========
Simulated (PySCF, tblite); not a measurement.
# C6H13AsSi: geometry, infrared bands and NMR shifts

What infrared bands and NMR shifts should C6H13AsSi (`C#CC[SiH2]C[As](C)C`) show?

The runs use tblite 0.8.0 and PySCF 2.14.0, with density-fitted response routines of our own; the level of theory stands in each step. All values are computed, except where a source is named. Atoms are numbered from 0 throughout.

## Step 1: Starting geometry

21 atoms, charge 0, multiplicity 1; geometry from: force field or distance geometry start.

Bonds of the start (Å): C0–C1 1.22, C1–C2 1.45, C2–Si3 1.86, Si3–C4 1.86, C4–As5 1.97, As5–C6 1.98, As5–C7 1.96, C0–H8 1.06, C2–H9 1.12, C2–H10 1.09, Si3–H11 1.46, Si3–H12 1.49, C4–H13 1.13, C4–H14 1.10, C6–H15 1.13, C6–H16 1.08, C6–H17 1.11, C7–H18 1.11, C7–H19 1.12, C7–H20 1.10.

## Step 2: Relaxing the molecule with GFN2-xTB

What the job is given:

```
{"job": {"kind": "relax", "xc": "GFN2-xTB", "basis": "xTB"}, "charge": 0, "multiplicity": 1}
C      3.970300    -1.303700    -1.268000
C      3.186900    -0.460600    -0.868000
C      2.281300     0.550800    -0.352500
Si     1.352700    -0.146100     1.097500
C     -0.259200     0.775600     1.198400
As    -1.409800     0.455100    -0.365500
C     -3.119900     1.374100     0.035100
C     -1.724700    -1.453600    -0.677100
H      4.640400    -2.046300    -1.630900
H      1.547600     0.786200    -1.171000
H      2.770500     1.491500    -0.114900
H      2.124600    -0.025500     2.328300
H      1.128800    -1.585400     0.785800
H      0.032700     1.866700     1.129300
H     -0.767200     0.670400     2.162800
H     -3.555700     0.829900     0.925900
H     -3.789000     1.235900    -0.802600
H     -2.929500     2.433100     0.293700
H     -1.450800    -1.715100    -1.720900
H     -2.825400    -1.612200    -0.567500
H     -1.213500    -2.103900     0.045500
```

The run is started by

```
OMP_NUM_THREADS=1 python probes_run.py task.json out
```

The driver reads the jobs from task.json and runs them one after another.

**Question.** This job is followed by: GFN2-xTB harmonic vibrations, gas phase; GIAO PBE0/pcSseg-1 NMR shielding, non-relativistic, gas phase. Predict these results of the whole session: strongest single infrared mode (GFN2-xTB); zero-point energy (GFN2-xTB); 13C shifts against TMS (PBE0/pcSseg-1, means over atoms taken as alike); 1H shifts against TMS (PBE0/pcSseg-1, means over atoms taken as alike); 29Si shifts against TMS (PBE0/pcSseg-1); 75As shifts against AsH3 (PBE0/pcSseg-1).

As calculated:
========

In the listing above, find the line with "The runs use" and the line with "## Step 1: Starting geometry". Output those two lines and every line between them, exactly as written.

**EXERCISE ANSWER**
The runs use tblite 0.8.0 and PySCF 2.14.0, with density-fitted response routines of our own; the level of theory stands in each step. All values are computed, except where a source is named. Atoms are numbered from 0 throughout.

## Step 1: Starting geometry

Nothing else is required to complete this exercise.